• **Given records**
————

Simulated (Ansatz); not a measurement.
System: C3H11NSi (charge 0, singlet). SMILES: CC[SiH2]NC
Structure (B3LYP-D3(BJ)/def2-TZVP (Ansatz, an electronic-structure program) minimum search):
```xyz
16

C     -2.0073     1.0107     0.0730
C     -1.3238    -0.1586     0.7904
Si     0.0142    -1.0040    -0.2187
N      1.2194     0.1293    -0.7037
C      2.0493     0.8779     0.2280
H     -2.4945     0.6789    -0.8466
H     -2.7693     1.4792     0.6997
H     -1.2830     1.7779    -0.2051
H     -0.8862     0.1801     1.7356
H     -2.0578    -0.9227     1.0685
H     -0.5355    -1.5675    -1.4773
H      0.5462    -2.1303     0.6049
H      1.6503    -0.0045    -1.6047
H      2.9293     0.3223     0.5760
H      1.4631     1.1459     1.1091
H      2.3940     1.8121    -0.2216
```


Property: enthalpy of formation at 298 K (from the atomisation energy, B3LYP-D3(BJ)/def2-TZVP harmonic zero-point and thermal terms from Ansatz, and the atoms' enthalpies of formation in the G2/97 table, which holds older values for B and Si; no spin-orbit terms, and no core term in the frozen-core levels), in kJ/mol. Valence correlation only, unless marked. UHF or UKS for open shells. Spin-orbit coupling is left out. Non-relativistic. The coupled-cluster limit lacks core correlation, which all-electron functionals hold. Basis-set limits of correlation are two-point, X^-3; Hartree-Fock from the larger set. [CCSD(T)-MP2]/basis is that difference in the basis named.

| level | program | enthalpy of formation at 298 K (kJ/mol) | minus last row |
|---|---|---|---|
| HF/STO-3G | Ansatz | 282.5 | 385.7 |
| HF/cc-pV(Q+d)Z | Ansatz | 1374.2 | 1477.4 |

————

• **Work instruction**
Give again, word for word, the records from their first line to the one with "282.5 | 385.7 |", and leave out all else.

• **Written solution**
Simulated (Ansatz); not a measurement.
System: C3H11NSi (charge 0, singlet). SMILES: CC[SiH2]NC
Structure (B3LYP-D3(BJ)/def2-TZVP (Ansatz, an electronic-structure program) minimum search):
```xyz
16

C     -2.0073     1.0107     0.0730
C     -1.3238    -0.1586     0.7904
Si     0.0142    -1.0040    -0.2187
N      1.2194     0.1293    -0.7037
C      2.0493     0.8779     0.2280
H     -2.4945     0.6789    -0.8466
H     -2.7693     1.4792     0.6997
H     -1.2830     1.7779    -0.2051
H     -0.8862     0.1801     1.7356
H     -2.0578    -0.9227     1.0685
H     -0.5355    -1.5675    -1.4773
H      0.5462    -2.1303     0.6049
H      1.6503    -0.0045    -1.6047
H      2.9293     0.3223     0.5760
H      1.4631     1.1459     1.1091
H      2.3940     1.8121    -0.2216
```


Property: enthalpy of formation at 298 K (from the atomisation energy, B3LYP-D3(BJ)/def2-TZVP harmonic zero-point and thermal terms from Ansatz, and the atoms' enthalpies of formation in the G2/97 table, which holds older values for B and Si; no spin-orbit terms, and no core term in the frozen-core levels), in kJ/mol. Valence correlation only, unless marked. UHF or UKS for open shells. Spin-orbit coupling is left out. Non-relativistic. The coupled-cluster limit lacks core correlation, which all-electron functionals hold. Basis-set limits of correlation are two-point, X^-3; Hartree-Fock from the larger set. [CCSD(T)-MP2]/basis is that difference in the basis named.

| level | program | enthalpy of formation at 298 K (kJ/mol) | minus last row |
|---|---|---|---|
| HF/STO-3G | Ansatz | 282.5 | 385.7 |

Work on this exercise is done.